## Work instruction
Write out again the entries from the first line to the line that includes "VASP's potentials were", keeping both of those lines.

## Excerpted records

- Opening Delimiter -

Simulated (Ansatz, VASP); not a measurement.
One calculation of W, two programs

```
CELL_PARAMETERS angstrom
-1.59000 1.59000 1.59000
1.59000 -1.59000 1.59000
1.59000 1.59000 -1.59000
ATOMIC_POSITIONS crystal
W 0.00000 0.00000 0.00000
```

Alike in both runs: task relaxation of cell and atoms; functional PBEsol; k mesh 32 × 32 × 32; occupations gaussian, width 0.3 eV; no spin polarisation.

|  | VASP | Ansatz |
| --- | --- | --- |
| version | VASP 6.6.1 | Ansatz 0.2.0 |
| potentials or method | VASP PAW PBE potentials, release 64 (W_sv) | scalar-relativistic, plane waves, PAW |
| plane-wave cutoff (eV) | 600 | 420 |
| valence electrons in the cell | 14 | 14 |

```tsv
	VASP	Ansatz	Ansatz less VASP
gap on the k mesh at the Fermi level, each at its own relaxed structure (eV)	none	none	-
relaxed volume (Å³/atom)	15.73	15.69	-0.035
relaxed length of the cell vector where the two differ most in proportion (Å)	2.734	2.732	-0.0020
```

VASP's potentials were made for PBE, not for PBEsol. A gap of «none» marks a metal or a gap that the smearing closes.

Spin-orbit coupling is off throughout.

- Closing Delimiter -

## Worked solution
Simulated (Ansatz, VASP); not a measurement.
One calculation of W, two programs

```
CELL_PARAMETERS angstrom
-1.59000 1.59000 1.59000
1.59000 -1.59000 1.59000
1.59000 1.59000 -1.59000
ATOMIC_POSITIONS crystal
W 0.00000 0.00000 0.00000
```

Alike in both runs: task relaxation of cell and atoms; functional PBEsol; k mesh 32 × 32 × 32; occupations gaussian, width 0.3 eV; no spin polarisation.

|  | VASP | Ansatz |
| --- | --- | --- |
| version | VASP 6.6.1 | Ansatz 0.2.0 |
| potentials or method | VASP PAW PBE potentials, release 64 (W_sv) | scalar-relativistic, plane waves, PAW |
| plane-wave cutoff (eV) | 600 | 420 |
| valence electrons in the cell | 14 | 14 |

```tsv
	VASP	Ansatz	Ansatz less VASP
gap on the k mesh at the Fermi level, each at its own relaxed structure (eV)	none	none	-
relaxed volume (Å³/atom)	15.73	15.69	-0.035
relaxed length of the cell vector where the two differ most in proportion (Å)	2.734	2.732	-0.0020
```

VASP's potentials were made for PBE, not for PBEsol. A gap of «none» marks a metal or a gap that the smearing closes.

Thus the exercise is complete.